ENTRIES SUPPLIED:

+===+

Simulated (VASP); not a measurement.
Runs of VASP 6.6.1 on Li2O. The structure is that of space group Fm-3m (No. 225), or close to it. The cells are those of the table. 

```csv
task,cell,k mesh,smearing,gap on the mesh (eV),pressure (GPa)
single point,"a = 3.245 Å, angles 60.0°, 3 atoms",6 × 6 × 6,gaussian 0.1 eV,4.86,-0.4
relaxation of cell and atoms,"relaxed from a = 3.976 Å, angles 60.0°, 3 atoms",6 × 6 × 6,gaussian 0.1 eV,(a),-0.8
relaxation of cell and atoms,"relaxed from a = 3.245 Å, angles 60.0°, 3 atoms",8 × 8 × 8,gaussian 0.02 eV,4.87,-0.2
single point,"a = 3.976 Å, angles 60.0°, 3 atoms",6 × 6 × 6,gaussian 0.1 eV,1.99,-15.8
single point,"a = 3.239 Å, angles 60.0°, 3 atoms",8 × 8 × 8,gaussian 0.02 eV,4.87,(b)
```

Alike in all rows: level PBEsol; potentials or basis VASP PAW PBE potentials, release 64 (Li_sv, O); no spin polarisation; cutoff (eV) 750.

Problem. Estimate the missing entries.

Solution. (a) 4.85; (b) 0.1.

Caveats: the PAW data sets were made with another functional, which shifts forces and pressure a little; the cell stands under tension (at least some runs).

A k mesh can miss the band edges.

+===+

REQUIRED ACTION:
All that is wanted is the stretch of lines above from the one containing "Alike in all" through the one containing "Caveats: the PAW", duplicated exactly.

EXPECTED ANSWER:
Alike in all rows: level PBEsol; potentials or basis VASP PAW PBE potentials, release 64 (Li_sv, O); no spin polarisation; cutoff (eV) 750.

Problem. Estimate the missing entries.

Solution. (a) 4.85; (b) 0.1.

Caveats: the PAW data sets were made with another functional, which shifts forces and pressure a little; the cell stands under tension (at least some runs).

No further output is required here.